> [Source information]:
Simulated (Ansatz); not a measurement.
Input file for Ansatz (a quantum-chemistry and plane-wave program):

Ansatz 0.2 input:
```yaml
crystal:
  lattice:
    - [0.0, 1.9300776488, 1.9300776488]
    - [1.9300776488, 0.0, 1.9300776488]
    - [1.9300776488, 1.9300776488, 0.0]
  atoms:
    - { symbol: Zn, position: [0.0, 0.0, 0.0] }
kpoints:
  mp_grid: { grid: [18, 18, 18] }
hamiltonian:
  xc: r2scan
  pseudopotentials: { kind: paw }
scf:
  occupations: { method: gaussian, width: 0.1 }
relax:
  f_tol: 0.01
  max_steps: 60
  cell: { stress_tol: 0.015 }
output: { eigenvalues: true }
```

> [Work task]:
Could you transcribe the records in full, exactly?

> [Written reply]:
Simulated (Ansatz); not a measurement.
Input file for Ansatz (a quantum-chemistry and plane-wave program):

Ansatz 0.2 input:
```yaml
crystal:
  lattice:
    - [0.0, 1.9300776488, 1.9300776488]
    - [1.9300776488, 0.0, 1.9300776488]
    - [1.9300776488, 1.9300776488, 0.0]
  atoms:
    - { symbol: Zn, position: [0.0, 0.0, 0.0] }
kpoints:
  mp_grid: { grid: [18, 18, 18] }
hamiltonian:
  xc: r2scan
  pseudopotentials: { kind: paw }
scf:
  occupations: { method: gaussian, width: 0.1 }
relax:
  f_tol: 0.01
  max_steps: 60
  cell: { stress_tol: 0.015 }
output: { eigenvalues: true }
```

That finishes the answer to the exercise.